EXTRACTED RECORDS: Begin

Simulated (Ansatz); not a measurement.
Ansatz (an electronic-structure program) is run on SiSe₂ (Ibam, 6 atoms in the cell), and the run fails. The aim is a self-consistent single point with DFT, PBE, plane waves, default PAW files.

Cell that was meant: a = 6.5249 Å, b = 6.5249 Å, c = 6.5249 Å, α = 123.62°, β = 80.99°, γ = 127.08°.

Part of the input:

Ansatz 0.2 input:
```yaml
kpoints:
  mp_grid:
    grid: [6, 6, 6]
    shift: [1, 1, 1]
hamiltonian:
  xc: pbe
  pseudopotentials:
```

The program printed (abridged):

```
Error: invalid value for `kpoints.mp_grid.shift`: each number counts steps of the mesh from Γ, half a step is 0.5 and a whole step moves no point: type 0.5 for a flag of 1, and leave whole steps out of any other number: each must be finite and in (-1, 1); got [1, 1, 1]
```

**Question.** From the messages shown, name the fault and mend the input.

EXTRACTED RECORDS: End

:: EXERCISE ::
Reprint the data above from the opening line to the line holding "Ansatz (an electronic-structure", inclusive, and nothing else.

:: WRITTEN REPLY ::
Simulated (Ansatz); not a measurement.
Ansatz (an electronic-structure program) is run on SiSe₂ (Ibam, 6 atoms in the cell), and the run fails. The aim is a self-consistent single point with DFT, PBE, plane waves, default PAW files.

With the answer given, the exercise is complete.